(REQUIRED ACTION) Your answer must be an exact copy of every record below.

(INPUT DATA)
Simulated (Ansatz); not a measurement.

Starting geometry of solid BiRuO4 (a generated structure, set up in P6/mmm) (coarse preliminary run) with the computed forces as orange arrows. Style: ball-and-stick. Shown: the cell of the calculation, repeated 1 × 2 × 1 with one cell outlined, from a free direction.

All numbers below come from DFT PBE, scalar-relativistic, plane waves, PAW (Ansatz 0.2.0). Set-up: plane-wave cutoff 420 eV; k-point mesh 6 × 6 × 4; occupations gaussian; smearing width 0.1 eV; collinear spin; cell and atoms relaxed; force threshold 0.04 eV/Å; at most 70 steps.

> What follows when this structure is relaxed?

(TASK SOLUTION)
Simulated (Ansatz); not a measurement.

Starting geometry of solid BiRuO4 (a generated structure, set up in P6/mmm) (coarse preliminary run) with the computed forces as orange arrows. Style: ball-and-stick. Shown: the cell of the calculation, repeated 1 × 2 × 1 with one cell outlined, from a free direction.

All numbers below come from DFT PBE, scalar-relativistic, plane waves, PAW (Ansatz 0.2.0). Set-up: plane-wave cutoff 420 eV; k-point mesh 6 × 6 × 4; occupations gaussian; smearing width 0.1 eV; collinear spin; cell and atoms relaxed; force threshold 0.04 eV/Å; at most 70 steps.

> What follows when this structure is relaxed?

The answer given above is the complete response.